Work task | The answer must be every record below, reproduced exactly.

Dataset records |
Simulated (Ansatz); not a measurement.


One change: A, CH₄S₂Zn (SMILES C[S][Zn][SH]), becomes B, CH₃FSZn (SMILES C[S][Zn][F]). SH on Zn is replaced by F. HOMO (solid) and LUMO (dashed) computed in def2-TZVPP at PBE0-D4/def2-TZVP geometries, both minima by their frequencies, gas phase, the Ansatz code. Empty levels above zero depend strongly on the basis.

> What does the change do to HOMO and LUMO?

Exercise output |
Simulated (Ansatz); not a measurement.


One change: A, CH₄S₂Zn (SMILES C[S][Zn][SH]), becomes B, CH₃FSZn (SMILES C[S][Zn][F]). SH on Zn is replaced by F. HOMO (solid) and LUMO (dashed) computed in def2-TZVPP at PBE0-D4/def2-TZVP geometries, both minima by their frequencies, gas phase, the Ansatz code. Empty levels above zero depend strongly on the basis.

> What does the change do to HOMO and LUMO?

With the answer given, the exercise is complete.